_Input data_
>>>
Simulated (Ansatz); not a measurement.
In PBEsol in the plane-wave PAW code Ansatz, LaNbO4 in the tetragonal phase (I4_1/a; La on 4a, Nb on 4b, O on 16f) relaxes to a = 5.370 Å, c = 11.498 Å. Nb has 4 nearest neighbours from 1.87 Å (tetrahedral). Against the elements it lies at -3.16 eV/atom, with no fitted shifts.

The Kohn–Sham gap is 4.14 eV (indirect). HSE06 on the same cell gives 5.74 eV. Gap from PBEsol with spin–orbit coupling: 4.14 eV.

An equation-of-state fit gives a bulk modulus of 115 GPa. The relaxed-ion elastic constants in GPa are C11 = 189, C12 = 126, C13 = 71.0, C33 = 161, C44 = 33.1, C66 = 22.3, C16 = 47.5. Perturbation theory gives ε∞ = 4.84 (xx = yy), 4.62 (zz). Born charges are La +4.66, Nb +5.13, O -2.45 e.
<<<

_Exercise_
An exact copy of every record is needed, so retype them all.

_Written response_
Simulated (Ansatz); not a measurement.
In PBEsol in the plane-wave PAW code Ansatz, LaNbO4 in the tetragonal phase (I4_1/a; La on 4a, Nb on 4b, O on 16f) relaxes to a = 5.370 Å, c = 11.498 Å. Nb has 4 nearest neighbours from 1.87 Å (tetrahedral). Against the elements it lies at -3.16 eV/atom, with no fitted shifts.

The Kohn–Sham gap is 4.14 eV (indirect). HSE06 on the same cell gives 5.74 eV. Gap from PBEsol with spin–orbit coupling: 4.14 eV.

An equation-of-state fit gives a bulk modulus of 115 GPa. The relaxed-ion elastic constants in GPa are C11 = 189, C12 = 126, C13 = 71.0, C33 = 161, C44 = 33.1, C66 = 22.3, C16 = 47.5. Perturbation theory gives ε∞ = 4.84 (xx = yy), 4.62 (zz). Born charges are La +4.66, Nb +5.13, O -2.45 e.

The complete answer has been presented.